▸ **DATA TO EXAMINE**:
____________

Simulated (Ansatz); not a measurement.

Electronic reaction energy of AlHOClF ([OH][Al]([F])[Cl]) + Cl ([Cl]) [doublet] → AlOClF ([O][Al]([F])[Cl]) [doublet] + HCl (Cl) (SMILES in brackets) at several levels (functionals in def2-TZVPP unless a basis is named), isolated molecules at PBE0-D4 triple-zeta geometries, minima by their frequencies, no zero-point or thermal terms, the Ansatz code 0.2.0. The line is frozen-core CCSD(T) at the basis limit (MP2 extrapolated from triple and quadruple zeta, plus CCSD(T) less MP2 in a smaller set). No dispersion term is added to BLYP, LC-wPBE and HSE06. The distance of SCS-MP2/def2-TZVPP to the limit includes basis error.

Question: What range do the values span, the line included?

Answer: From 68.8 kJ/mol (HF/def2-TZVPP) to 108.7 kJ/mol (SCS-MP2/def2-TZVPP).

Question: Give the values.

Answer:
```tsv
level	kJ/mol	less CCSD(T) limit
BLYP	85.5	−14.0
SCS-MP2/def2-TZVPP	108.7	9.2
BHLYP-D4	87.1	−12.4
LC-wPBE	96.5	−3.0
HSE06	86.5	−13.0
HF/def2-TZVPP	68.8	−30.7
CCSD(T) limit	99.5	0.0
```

____________

▸ **REQUIREMENT**:
Restate all of the lines in the material exactly as they are.

▸ **PROBLEM SOLUTION**:
Simulated (Ansatz); not a measurement.

Electronic reaction energy of AlHOClF ([OH][Al]([F])[Cl]) + Cl ([Cl]) [doublet] → AlOClF ([O][Al]([F])[Cl]) [doublet] + HCl (Cl) (SMILES in brackets) at several levels (functionals in def2-TZVPP unless a basis is named), isolated molecules at PBE0-D4 triple-zeta geometries, minima by their frequencies, no zero-point or thermal terms, the Ansatz code 0.2.0. The line is frozen-core CCSD(T) at the basis limit (MP2 extrapolated from triple and quadruple zeta, plus CCSD(T) less MP2 in a smaller set). No dispersion term is added to BLYP, LC-wPBE and HSE06. The distance of SCS-MP2/def2-TZVPP to the limit includes basis error.

Question: What range do the values span, the line included?

Answer: From 68.8 kJ/mol (HF/def2-TZVPP) to 108.7 kJ/mol (SCS-MP2/def2-TZVPP).

Question: Give the values.

Answer:
```tsv
level	kJ/mol	less CCSD(T) limit
BLYP	85.5	−14.0
SCS-MP2/def2-TZVPP	108.7	9.2
BHLYP-D4	87.1	−12.4
LC-wPBE	96.5	−3.0
HSE06	86.5	−13.0
HF/def2-TZVPP	68.8	−30.7
CCSD(T) limit	99.5	0.0
```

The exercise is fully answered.